Work request
A faithful transcription of the entries below is required.

Records provided
BEGIN

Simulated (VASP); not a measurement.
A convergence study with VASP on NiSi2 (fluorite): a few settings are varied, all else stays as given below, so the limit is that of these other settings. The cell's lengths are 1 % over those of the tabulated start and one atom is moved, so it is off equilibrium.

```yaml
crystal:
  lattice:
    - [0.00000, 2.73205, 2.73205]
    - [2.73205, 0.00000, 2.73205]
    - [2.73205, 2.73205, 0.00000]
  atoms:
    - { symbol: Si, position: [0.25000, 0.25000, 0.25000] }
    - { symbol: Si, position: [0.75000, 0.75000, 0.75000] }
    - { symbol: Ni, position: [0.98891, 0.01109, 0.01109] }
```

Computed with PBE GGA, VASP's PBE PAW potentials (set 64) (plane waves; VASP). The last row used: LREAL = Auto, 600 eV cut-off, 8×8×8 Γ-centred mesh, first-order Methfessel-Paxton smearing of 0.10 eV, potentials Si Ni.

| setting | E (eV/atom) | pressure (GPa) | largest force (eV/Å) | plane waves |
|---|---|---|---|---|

END

Written response
Simulated (VASP); not a measurement.
A convergence study with VASP on NiSi2 (fluorite): a few settings are varied, all else stays as given below, so the limit is that of these other settings. The cell's lengths are 1 % over those of the tabulated start and one atom is moved, so it is off equilibrium.

```yaml
crystal:
  lattice:
    - [0.00000, 2.73205, 2.73205]
    - [2.73205, 0.00000, 2.73205]
    - [2.73205, 2.73205, 0.00000]
  atoms:
    - { symbol: Si, position: [0.25000, 0.25000, 0.25000] }
    - { symbol: Si, position: [0.75000, 0.75000, 0.75000] }
    - { symbol: Ni, position: [0.98891, 0.01109, 0.01109] }
```

Computed with PBE GGA, VASP's PBE PAW potentials (set 64) (plane waves; VASP). The last row used: LREAL = Auto, 600 eV cut-off, 8×8×8 Γ-centred mesh, first-order Methfessel-Paxton smearing of 0.10 eV, potentials Si Ni.

| setting | E (eV/atom) | pressure (GPa) | largest force (eV/Å) | plane waves |
|---|---|---|---|---|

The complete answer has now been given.